### [Action item]
Transcribe the data exactly, stopping after the "Do these settings" line.

Excerpted data Block Start

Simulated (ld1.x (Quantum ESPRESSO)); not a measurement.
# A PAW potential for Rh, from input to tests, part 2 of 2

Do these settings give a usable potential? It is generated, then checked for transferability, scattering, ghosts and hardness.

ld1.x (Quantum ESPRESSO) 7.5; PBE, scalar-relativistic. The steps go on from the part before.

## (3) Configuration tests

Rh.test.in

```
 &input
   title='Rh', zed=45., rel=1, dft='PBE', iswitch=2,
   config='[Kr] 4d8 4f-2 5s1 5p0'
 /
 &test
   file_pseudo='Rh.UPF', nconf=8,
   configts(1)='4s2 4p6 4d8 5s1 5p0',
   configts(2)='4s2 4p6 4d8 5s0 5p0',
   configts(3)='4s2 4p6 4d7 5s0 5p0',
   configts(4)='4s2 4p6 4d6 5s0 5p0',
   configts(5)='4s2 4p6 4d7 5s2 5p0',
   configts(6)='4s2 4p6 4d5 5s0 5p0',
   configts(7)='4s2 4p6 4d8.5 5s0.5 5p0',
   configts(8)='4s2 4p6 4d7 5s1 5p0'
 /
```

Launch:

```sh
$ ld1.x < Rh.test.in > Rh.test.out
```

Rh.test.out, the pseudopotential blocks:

Excerpted data Block End

### [Exercise solution]
Simulated (ld1.x (Quantum ESPRESSO)); not a measurement.
# A PAW potential for Rh, from input to tests, part 2 of 2

Do these settings give a usable potential? It is generated, then checked for transferability, scattering, ghosts and hardness.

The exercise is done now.